REQUIRED ACTION -
When you find the line with "The calculation used" among the records below, reproduce it and each line after it exactly, ending with the line with "Relaxed cell: P6_3mc, a".

EXERCISE DATA -
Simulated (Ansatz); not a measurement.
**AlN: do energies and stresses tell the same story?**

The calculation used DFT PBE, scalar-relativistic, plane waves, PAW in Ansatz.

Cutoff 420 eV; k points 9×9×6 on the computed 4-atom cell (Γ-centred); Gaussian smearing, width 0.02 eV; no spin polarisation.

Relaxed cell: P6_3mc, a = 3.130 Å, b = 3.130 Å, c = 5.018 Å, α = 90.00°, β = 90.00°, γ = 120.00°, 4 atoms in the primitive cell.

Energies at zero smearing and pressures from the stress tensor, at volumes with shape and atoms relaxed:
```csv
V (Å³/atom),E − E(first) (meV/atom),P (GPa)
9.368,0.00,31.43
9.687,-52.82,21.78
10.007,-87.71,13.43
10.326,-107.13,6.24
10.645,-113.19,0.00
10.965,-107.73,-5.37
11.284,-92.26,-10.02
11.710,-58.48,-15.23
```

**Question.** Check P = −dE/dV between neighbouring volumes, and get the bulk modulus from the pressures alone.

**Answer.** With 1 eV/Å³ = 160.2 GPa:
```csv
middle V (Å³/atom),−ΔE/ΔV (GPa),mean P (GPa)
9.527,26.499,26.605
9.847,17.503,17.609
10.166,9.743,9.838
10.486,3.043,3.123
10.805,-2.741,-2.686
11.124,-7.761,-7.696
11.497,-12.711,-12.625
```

EXERCISE ANSWER -
The calculation used DFT PBE, scalar-relativistic, plane waves, PAW in Ansatz.

Cutoff 420 eV; k points 9×9×6 on the computed 4-atom cell (Γ-centred); Gaussian smearing, width 0.02 eV; no spin polarisation.

Relaxed cell: P6_3mc, a = 3.130 Å, b = 3.130 Å, c = 5.018 Å, α = 90.00°, β = 90.00°, γ = 120.00°, 4 atoms in the primitive cell.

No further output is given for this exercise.